• **SUPPLIED ENTRIES**
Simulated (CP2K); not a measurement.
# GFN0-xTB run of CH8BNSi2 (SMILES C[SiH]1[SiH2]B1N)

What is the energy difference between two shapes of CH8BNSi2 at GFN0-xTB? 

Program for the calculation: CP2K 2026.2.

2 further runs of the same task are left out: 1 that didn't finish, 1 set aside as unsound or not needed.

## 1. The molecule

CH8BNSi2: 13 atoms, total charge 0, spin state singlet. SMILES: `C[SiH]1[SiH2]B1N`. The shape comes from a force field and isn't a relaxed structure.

• **TASK ITEM**
Begin with the line that has "Program for the calculation: CP2K 2026.2." in the listing above and end after the line that has "## 1. The molecule"; output those lines exactly.

• **EXERCISE OUTPUT**
Program for the calculation: CP2K 2026.2.

2 further runs of the same task are left out: 1 that didn't finish, 1 set aside as unsound or not needed.

## 1. The molecule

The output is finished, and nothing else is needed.